## [TASK ITEM]
Without changing a single word, output each entry.

::: SUPPLIED RECORDS :::
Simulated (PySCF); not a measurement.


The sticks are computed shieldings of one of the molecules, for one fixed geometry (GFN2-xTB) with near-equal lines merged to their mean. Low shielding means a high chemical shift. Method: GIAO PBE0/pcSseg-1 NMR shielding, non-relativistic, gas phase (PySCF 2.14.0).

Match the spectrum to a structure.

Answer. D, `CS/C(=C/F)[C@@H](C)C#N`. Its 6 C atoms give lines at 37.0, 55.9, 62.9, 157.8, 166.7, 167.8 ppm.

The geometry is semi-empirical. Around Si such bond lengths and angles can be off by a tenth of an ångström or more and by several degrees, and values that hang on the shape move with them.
:::

## [ANSWER SPACE]
Simulated (PySCF); not a measurement.


The sticks are computed shieldings of one of the molecules, for one fixed geometry (GFN2-xTB) with near-equal lines merged to their mean. Low shielding means a high chemical shift. Method: GIAO PBE0/pcSseg-1 NMR shielding, non-relativistic, gas phase (PySCF 2.14.0).

Match the spectrum to a structure.

Answer. D, `CS/C(=C/F)[C@@H](C)C#N`. Its 6 C atoms give lines at 37.0, 55.9, 62.9, 157.8, 166.7, 167.8 ppm.

The geometry is semi-empirical. Around Si such bond lengths and angles can be off by a tenth of an ångström or more and by several degrees, and values that hang on the shape move with them.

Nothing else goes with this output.